[Work instruction] Write out the listing below exactly, beginning at its first line and ending with the line that contains "Source: NASA polynomial".

◇ ◇ ◇ ◇ ◇ ◇ ◇
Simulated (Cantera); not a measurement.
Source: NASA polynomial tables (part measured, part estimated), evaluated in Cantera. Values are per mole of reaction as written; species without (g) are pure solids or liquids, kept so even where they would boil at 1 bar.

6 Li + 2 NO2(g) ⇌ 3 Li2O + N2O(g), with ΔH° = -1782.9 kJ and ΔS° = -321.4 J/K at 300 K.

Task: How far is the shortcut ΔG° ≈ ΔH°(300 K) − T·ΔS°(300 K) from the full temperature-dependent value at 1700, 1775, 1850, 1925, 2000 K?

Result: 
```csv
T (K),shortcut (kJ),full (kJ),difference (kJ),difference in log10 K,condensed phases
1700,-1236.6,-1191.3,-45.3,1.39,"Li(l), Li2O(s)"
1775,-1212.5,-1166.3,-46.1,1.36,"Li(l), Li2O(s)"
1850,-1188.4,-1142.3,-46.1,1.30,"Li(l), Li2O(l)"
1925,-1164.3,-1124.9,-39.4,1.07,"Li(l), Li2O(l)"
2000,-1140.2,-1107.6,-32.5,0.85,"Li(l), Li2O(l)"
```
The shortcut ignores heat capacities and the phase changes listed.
◇ ◇ ◇ ◇ ◇ ◇ ◇

[Worked solution]
Simulated (Cantera); not a measurement.
Source: NASA polynomial tables (part measured, part estimated), evaluated in Cantera. Values are per mole of reaction as written; species without (g) are pure solids or liquids, kept so even where they would boil at 1 bar.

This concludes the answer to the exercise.